* [RECORDED DATA]:
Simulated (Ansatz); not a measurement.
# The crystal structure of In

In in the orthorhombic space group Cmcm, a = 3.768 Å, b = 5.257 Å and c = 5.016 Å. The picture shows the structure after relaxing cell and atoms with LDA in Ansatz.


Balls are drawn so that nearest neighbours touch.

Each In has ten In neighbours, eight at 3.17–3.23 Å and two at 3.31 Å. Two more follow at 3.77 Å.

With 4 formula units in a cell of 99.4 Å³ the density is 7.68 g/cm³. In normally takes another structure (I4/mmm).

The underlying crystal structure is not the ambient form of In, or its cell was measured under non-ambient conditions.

* [BRIEF]:
Please print the material above exactly as it appears, from its first line through the line containing "Each In has", inclusive, and stop there.

* [WRITTEN SOLUTION]:
Simulated (Ansatz); not a measurement.
# The crystal structure of In

In in the orthorhombic space group Cmcm, a = 3.768 Å, b = 5.257 Å and c = 5.016 Å. The picture shows the structure after relaxing cell and atoms with LDA in Ansatz.


Balls are drawn so that nearest neighbours touch.

Each In has ten In neighbours, eight at 3.17–3.23 Å and two at 3.31 Å. Two more follow at 3.77 Å.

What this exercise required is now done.